Work order → Copy out every entry, keeping each character the same.

* * * * *
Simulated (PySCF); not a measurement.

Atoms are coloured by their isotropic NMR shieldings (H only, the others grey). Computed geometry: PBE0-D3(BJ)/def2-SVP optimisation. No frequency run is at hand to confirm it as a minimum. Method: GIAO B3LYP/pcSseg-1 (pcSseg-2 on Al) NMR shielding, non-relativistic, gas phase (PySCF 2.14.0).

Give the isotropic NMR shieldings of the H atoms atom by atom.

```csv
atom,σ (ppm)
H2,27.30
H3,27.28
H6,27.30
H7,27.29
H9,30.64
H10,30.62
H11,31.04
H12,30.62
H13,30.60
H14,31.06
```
* * * * *

Result →
Simulated (PySCF); not a measurement.

Atoms are coloured by their isotropic NMR shieldings (H only, the others grey). Computed geometry: PBE0-D3(BJ)/def2-SVP optimisation. No frequency run is at hand to confirm it as a minimum. Method: GIAO B3LYP/pcSseg-1 (pcSseg-2 on Al) NMR shielding, non-relativistic, gas phase (PySCF 2.14.0).

Give the isotropic NMR shieldings of the H atoms atom by atom.

```csv
atom,σ (ppm)
H2,27.30
H3,27.28
H6,27.30
H7,27.29
H9,30.64
H10,30.62
H11,31.04
H12,30.62
H13,30.60
H14,31.06
```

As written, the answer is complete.